* Work request *
Restating the records exactly is the whole task.

* Given data *
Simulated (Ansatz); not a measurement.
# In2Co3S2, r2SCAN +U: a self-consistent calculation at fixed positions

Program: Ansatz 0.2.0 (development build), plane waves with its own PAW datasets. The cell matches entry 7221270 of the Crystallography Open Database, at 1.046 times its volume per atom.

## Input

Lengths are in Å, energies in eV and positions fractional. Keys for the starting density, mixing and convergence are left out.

* Exercise output *
Simulated (Ansatz); not a measurement.
# In2Co3S2, r2SCAN +U: a self-consistent calculation at fixed positions

Program: Ansatz 0.2.0 (development build), plane waves with its own PAW datasets. The cell matches entry 7221270 of the Crystallography Open Database, at 1.046 times its volume per atom.

## Input

Lengths are in Å, energies in eV and positions fractional. Keys for the starting density, mixing and convergence are left out.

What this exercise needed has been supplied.